> **WORK ORDER**
The records that follow are to be transcribed exactly.

STORED DATA section start

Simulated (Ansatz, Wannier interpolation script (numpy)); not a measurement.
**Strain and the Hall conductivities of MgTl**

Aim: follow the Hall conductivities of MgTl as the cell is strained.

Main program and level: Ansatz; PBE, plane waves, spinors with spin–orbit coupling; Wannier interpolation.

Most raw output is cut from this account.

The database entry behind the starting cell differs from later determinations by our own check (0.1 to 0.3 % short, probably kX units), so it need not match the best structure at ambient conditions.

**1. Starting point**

STORED DATA section end

> **ANSWER AREA**
Simulated (Ansatz, Wannier interpolation script (numpy)); not a measurement.
**Strain and the Hall conductivities of MgTl**

Aim: follow the Hall conductivities of MgTl as the cell is strained.

Main program and level: Ansatz; PBE, plane waves, spinors with spin–orbit coupling; Wannier interpolation.

Most raw output is cut from this account.

The database entry behind the starting cell differs from later determinations by our own check (0.1 to 0.3 % short, probably kX units), so it need not match the best structure at ambient conditions.

**1. Starting point**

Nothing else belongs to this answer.